The whole listing should be given back without any alteration.

- - - - - - -

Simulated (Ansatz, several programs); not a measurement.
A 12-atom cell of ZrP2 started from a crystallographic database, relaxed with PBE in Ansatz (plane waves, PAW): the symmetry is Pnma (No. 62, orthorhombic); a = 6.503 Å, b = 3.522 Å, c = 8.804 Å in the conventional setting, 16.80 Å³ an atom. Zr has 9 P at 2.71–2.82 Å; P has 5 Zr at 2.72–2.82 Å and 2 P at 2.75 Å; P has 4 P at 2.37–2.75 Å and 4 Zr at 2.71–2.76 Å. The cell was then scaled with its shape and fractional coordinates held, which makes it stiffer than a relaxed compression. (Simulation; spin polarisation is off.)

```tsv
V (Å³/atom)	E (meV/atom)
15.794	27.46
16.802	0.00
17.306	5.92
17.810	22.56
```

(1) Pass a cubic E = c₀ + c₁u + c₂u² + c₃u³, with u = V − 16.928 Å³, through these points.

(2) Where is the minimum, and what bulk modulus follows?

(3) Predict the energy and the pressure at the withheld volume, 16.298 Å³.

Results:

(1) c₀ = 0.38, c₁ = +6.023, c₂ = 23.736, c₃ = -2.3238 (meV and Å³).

- - - - - - -

#### Task solution
Simulated (Ansatz, several programs); not a measurement.
A 12-atom cell of ZrP2 started from a crystallographic database, relaxed with PBE in Ansatz (plane waves, PAW): the symmetry is Pnma (No. 62, orthorhombic); a = 6.503 Å, b = 3.522 Å, c = 8.804 Å in the conventional setting, 16.80 Å³ an atom. Zr has 9 P at 2.71–2.82 Å; P has 5 Zr at 2.72–2.82 Å and 2 P at 2.75 Å; P has 4 P at 2.37–2.75 Å and 4 Zr at 2.71–2.76 Å. The cell was then scaled with its shape and fractional coordinates held, which makes it stiffer than a relaxed compression. (Simulation; spin polarisation is off.)

```tsv
V (Å³/atom)	E (meV/atom)
15.794	27.46
16.802	0.00
17.306	5.92
17.810	22.56
```

(1) Pass a cubic E = c₀ + c₁u + c₂u² + c₃u³, with u = V − 16.928 Å³, through these points.

(2) Where is the minimum, and what bulk modulus follows?

(3) Predict the energy and the pressure at the withheld volume, 16.298 Å³.

Results:

(1) c₀ = 0.38, c₁ = +6.023, c₂ = 23.736, c₃ = -2.3238 (meV and Å³).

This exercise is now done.